··· Extracted data
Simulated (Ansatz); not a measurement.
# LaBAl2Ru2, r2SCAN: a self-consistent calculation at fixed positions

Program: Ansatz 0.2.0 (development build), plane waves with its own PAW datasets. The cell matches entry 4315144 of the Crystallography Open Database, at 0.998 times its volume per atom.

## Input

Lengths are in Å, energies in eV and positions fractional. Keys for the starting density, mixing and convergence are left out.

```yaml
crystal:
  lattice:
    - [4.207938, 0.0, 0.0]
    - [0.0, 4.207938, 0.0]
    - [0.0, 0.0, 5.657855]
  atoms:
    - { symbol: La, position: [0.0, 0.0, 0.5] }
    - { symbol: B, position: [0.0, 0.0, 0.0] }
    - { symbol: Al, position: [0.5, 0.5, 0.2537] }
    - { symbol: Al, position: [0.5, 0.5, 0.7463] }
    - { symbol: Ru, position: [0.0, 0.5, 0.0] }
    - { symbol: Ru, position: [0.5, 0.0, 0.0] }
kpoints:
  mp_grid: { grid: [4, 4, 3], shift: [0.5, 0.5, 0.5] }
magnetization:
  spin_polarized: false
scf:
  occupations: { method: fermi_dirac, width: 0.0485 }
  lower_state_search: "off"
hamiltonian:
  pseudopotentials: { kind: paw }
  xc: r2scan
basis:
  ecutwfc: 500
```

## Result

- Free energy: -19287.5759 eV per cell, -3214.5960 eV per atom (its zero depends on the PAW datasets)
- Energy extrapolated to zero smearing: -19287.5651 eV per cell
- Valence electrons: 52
······

:: Work task ::
All of the records above should be given again exactly as written.

:: Worked solution ::
Simulated (Ansatz); not a measurement.
# LaBAl2Ru2, r2SCAN: a self-consistent calculation at fixed positions

Program: Ansatz 0.2.0 (development build), plane waves with its own PAW datasets. The cell matches entry 4315144 of the Crystallography Open Database, at 0.998 times its volume per atom.

## Input

Lengths are in Å, energies in eV and positions fractional. Keys for the starting density, mixing and convergence are left out.

```yaml
crystal:
  lattice:
    - [4.207938, 0.0, 0.0]
    - [0.0, 4.207938, 0.0]
    - [0.0, 0.0, 5.657855]
  atoms:
    - { symbol: La, position: [0.0, 0.0, 0.5] }
    - { symbol: B, position: [0.0, 0.0, 0.0] }
    - { symbol: Al, position: [0.5, 0.5, 0.2537] }
    - { symbol: Al, position: [0.5, 0.5, 0.7463] }
    - { symbol: Ru, position: [0.0, 0.5, 0.0] }
    - { symbol: Ru, position: [0.5, 0.0, 0.0] }
kpoints:
  mp_grid: { grid: [4, 4, 3], shift: [0.5, 0.5, 0.5] }
magnetization:
  spin_polarized: false
scf:
  occupations: { method: fermi_dirac, width: 0.0485 }
  lower_state_search: "off"
hamiltonian:
  pseudopotentials: { kind: paw }
  xc: r2scan
basis:
  ecutwfc: 500
```

## Result

- Free energy: -19287.5759 eV per cell, -3214.5960 eV per atom (its zero depends on the PAW datasets)
- Energy extrapolated to zero smearing: -19287.5651 eV per cell
- Valence electrons: 52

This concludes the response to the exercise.